§ **Assigned task**
If a line contains "The start comes from PBE-D4/def2-SVP.", it is the last one to write out; begin with the first line of the records and copy each exactly.

§ **Input data**
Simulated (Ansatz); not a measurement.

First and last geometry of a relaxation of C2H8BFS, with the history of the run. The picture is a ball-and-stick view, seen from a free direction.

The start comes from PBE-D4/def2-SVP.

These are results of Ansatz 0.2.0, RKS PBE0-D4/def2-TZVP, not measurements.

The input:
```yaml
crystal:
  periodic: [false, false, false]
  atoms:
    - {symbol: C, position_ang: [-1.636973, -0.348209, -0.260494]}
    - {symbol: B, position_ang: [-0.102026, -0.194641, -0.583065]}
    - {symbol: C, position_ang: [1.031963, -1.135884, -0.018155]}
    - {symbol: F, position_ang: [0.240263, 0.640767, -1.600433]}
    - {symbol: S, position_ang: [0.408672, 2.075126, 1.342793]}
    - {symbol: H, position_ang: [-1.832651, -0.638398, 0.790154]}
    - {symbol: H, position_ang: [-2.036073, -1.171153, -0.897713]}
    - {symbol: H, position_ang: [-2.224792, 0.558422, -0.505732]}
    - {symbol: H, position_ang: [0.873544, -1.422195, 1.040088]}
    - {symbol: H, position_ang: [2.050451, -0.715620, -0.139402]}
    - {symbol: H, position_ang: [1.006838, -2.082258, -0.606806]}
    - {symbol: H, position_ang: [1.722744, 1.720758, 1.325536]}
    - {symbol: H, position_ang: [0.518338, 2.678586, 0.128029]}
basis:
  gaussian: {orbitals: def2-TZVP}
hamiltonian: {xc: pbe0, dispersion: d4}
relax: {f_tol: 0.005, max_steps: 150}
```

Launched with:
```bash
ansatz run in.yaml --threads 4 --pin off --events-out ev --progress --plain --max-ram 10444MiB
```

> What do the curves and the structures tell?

§ **Answer area**
Simulated (Ansatz); not a measurement.

First and last geometry of a relaxation of C2H8BFS, with the history of the run. The picture is a ball-and-stick view, seen from a free direction.

The start comes from PBE-D4/def2-SVP.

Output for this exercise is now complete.